------ Given information ------

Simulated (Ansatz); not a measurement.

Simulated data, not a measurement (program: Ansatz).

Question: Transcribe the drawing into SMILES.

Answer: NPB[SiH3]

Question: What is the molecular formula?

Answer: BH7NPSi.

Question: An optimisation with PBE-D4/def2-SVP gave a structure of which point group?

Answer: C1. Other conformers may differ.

------

Assignment:
In the material above, locate the line containing "Answer: NPB[SiH3]" and the line containing "Question: An optimisation". Transcribe exactly those two lines and every line between them, and nothing more.

Your solution:
Answer: NPB[SiH3]

Question: What is the molecular formula?

Answer: BH7NPSi.

Question: An optimisation with PBE-D4/def2-SVP gave a structure of which point group?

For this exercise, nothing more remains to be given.